Exercise: Beginning with the first line below, please repeat the material exactly, ending with the line that includes "### Question".

Listed entries:
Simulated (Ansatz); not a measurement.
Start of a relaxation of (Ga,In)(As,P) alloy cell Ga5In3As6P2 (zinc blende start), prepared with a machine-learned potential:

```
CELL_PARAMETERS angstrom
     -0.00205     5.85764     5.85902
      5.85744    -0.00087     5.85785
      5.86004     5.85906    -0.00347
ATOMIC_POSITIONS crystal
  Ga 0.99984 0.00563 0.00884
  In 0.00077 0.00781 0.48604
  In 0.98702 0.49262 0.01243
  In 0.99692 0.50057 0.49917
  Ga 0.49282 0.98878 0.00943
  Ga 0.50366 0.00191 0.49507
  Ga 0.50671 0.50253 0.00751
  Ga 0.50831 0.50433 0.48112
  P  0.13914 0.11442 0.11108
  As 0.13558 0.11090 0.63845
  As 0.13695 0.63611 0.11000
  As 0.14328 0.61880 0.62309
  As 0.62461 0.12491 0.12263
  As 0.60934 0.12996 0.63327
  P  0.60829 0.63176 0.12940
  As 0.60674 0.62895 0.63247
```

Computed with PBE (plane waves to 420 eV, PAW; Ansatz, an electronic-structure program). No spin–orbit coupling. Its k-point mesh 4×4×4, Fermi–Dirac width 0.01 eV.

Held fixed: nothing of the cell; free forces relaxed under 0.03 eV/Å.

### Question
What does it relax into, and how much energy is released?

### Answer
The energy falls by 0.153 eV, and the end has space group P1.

Reply:
Simulated (Ansatz); not a measurement.
Start of a relaxation of (Ga,In)(As,P) alloy cell Ga5In3As6P2 (zinc blende start), prepared with a machine-learned potential:

```
CELL_PARAMETERS angstrom
     -0.00205     5.85764     5.85902
      5.85744    -0.00087     5.85785
      5.86004     5.85906    -0.00347
ATOMIC_POSITIONS crystal
  Ga 0.99984 0.00563 0.00884
  In 0.00077 0.00781 0.48604
  In 0.98702 0.49262 0.01243
  In 0.99692 0.50057 0.49917
  Ga 0.49282 0.98878 0.00943
  Ga 0.50366 0.00191 0.49507
  Ga 0.50671 0.50253 0.00751
  Ga 0.50831 0.50433 0.48112
  P  0.13914 0.11442 0.11108
  As 0.13558 0.11090 0.63845
  As 0.13695 0.63611 0.11000
  As 0.14328 0.61880 0.62309
  As 0.62461 0.12491 0.12263
  As 0.60934 0.12996 0.63327
  P  0.60829 0.63176 0.12940
  As 0.60674 0.62895 0.63247
```

Computed with PBE (plane waves to 420 eV, PAW; Ansatz, an electronic-structure program). No spin–orbit coupling. Its k-point mesh 4×4×4, Fermi–Dirac width 0.01 eV.

Held fixed: nothing of the cell; free forces relaxed under 0.03 eV/Å.

### Question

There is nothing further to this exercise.